◆ EXERCISE: From the records below, set down exactly the lines starting with the line that contains "# Cell from a noisy scan: KRuCl3" and going on through the line that contains "Simulated profile: kinematic". Nothing else is wanted.

+++
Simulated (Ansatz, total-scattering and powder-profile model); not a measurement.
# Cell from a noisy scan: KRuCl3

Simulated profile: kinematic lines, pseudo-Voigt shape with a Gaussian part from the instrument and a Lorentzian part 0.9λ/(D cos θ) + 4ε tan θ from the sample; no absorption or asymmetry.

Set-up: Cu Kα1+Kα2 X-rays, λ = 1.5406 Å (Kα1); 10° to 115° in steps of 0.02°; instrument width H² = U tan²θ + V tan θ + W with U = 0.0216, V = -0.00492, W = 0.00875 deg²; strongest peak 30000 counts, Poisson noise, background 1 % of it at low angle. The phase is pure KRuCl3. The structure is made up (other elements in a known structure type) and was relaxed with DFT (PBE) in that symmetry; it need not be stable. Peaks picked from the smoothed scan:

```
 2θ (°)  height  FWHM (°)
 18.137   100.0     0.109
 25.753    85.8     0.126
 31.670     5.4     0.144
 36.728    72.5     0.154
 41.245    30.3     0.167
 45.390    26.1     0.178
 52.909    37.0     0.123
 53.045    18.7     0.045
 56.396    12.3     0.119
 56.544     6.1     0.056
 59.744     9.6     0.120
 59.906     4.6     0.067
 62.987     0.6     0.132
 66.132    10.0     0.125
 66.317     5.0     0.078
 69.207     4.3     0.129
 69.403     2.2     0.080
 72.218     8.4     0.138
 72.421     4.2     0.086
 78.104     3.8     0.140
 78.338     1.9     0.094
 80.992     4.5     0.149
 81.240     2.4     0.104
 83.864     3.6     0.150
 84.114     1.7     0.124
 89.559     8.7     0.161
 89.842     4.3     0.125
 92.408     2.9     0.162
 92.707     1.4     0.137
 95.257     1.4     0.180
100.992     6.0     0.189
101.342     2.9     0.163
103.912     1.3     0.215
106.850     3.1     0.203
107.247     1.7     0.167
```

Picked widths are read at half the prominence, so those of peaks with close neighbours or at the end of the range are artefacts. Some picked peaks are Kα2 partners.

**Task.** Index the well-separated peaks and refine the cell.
+++

◆ WRITTEN SOLUTION:
# Cell from a noisy scan: KRuCl3

Simulated profile: kinematic lines, pseudo-Voigt shape with a Gaussian part from the instrument and a Lorentzian part 0.9λ/(D cos θ) + 4ε tan θ from the sample; no absorption or asymmetry.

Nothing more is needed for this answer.